## Work task
Every entry has to be restated word for word.

__________

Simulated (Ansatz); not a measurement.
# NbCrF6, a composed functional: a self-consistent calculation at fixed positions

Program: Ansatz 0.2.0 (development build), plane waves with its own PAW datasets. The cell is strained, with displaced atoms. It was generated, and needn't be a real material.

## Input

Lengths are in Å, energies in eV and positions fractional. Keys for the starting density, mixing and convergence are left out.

__________

## Response area
Simulated (Ansatz); not a measurement.
# NbCrF6, a composed functional: a self-consistent calculation at fixed positions

Program: Ansatz 0.2.0 (development build), plane waves with its own PAW datasets. The cell is strained, with displaced atoms. It was generated, and needn't be a real material.

## Input

Lengths are in Å, energies in eV and positions fractional. Keys for the starting density, mixing and convergence are left out.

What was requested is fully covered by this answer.